## Assignment
Quote the material below exactly as written, from the first line to the line that holds "Wanted: positions, intensities", endpoints included.

· · · · · · ·

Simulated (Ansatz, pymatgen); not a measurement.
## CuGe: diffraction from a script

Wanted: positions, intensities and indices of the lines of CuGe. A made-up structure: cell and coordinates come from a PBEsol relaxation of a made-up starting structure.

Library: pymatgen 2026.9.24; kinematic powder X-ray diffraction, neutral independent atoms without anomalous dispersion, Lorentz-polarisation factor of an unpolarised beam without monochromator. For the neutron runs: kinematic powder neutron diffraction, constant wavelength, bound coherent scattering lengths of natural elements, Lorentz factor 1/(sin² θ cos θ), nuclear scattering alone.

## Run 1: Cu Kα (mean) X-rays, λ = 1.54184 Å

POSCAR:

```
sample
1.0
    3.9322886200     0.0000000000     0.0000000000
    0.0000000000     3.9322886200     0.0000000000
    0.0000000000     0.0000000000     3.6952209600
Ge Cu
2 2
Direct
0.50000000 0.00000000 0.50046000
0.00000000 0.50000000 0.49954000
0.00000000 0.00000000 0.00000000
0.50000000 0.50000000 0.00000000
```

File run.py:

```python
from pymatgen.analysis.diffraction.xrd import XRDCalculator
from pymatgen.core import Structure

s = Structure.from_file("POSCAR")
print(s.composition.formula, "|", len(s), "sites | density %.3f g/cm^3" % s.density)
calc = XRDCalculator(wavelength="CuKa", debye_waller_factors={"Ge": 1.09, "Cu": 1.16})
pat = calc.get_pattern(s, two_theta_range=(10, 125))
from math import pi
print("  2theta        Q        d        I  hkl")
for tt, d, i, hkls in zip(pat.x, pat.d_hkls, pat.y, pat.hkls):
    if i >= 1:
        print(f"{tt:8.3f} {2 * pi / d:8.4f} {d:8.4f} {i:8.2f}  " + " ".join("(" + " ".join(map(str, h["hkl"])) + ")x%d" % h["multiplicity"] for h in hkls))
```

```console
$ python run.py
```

· · · · · · ·

## Answer section
Simulated (Ansatz, pymatgen); not a measurement.
## CuGe: diffraction from a script

Wanted: positions, intensities and indices of the lines of CuGe. A made-up structure: cell and coordinates come from a PBEsol relaxation of a made-up starting structure.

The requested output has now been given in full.